Data extract.
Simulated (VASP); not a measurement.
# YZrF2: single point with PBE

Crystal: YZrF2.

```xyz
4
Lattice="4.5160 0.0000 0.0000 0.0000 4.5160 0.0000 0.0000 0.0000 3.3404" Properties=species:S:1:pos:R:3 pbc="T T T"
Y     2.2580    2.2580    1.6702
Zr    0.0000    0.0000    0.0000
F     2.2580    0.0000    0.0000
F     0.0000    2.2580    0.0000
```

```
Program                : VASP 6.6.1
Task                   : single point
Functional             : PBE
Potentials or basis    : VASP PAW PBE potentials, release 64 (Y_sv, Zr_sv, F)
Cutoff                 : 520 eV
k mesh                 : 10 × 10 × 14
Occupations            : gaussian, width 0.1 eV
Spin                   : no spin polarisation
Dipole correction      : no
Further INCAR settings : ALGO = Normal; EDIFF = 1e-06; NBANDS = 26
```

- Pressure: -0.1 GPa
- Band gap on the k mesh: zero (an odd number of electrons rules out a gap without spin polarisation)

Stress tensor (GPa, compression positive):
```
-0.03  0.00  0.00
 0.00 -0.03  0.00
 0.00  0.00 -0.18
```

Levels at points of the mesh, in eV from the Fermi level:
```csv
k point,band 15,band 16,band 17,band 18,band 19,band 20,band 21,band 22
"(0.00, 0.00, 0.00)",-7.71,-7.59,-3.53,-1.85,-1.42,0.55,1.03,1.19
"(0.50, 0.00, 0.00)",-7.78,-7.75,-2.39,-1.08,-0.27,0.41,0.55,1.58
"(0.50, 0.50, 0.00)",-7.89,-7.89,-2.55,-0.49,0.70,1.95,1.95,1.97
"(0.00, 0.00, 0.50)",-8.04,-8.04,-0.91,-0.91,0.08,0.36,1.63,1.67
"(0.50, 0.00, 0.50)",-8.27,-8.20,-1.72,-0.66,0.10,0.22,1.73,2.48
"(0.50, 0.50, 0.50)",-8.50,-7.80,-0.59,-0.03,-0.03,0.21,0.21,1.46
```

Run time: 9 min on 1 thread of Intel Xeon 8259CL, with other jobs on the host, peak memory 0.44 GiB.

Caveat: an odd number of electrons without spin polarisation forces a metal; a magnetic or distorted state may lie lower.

Work order.
Reprint exactly the lines above that start at the one with "Stress tensor (GPa, compression" and end at the one with "Run time: 9", keeping both and adding none.

Task solution.
Stress tensor (GPa, compression positive):
```
-0.03  0.00  0.00
 0.00 -0.03  0.00
 0.00  0.00 -0.18
```

Levels at points of the mesh, in eV from the Fermi level:
```csv
k point,band 15,band 16,band 17,band 18,band 19,band 20,band 21,band 22
"(0.00, 0.00, 0.00)",-7.71,-7.59,-3.53,-1.85,-1.42,0.55,1.03,1.19
"(0.50, 0.00, 0.00)",-7.78,-7.75,-2.39,-1.08,-0.27,0.41,0.55,1.58
"(0.50, 0.50, 0.00)",-7.89,-7.89,-2.55,-0.49,0.70,1.95,1.95,1.97
"(0.00, 0.00, 0.50)",-8.04,-8.04,-0.91,-0.91,0.08,0.36,1.63,1.67
"(0.50, 0.00, 0.50)",-8.27,-8.20,-1.72,-0.66,0.10,0.22,1.73,2.48
"(0.50, 0.50, 0.50)",-8.50,-7.80,-0.59,-0.03,-0.03,0.21,0.21,1.46
```

Run time: 9 min on 1 thread of Intel Xeon 8259CL, with other jobs on the host, peak memory 0.44 GiB.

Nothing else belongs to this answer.